▶ [Requirement]:
From the data below, set down exactly the lines between the one holding "# Transport through" and the one holding "SIESTA 5.4.2, TranSIESTA", inclusive, and no others.

▶ [Records supplied]:
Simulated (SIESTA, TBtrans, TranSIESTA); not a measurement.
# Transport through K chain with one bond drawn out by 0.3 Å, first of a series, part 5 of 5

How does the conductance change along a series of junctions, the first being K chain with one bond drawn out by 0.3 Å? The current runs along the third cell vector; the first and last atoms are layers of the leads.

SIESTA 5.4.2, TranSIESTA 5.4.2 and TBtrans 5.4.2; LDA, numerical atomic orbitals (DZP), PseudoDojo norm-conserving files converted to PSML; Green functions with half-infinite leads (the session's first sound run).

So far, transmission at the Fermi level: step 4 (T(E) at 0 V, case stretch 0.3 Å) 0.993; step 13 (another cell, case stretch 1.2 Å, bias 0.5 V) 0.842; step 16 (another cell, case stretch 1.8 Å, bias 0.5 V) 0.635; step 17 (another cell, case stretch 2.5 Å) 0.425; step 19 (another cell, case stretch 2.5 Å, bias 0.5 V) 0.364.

▶ [Solution]:
# Transport through K chain with one bond drawn out by 0.3 Å, first of a series, part 5 of 5

How does the conductance change along a series of junctions, the first being K chain with one bond drawn out by 0.3 Å? The current runs along the third cell vector; the first and last atoms are layers of the leads.

SIESTA 5.4.2, TranSIESTA 5.4.2 and TBtrans 5.4.2; LDA, numerical atomic orbitals (DZP), PseudoDojo norm-conserving files converted to PSML; Green functions with half-infinite leads (the session's first sound run).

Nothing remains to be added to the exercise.